── The data

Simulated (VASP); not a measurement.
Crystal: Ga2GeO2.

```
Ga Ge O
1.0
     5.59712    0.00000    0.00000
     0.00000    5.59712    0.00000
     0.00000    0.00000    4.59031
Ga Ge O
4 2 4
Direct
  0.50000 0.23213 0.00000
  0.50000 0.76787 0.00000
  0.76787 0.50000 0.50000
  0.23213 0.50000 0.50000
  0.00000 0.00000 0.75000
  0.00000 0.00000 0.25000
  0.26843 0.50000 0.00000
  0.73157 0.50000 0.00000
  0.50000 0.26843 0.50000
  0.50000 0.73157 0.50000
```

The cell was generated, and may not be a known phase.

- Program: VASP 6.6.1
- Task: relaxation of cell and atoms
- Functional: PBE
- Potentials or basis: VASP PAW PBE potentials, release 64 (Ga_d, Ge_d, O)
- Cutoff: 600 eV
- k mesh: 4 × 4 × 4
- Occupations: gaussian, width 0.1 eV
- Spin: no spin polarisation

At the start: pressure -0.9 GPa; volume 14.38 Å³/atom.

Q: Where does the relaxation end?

────

## Assigned task
From the entries above, print the lines beginning at the one with "- Potentials or" and stopping after the one with "At the start: pressure", exactly as written and with nothing else.

## Answer section
- Potentials or basis: VASP PAW PBE potentials, release 64 (Ga_d, Ge_d, O)
- Cutoff: 600 eV
- k mesh: 4 × 4 × 4
- Occupations: gaussian, width 0.1 eV
- Spin: no spin polarisation

At the start: pressure -0.9 GPa; volume 14.38 Å³/atom.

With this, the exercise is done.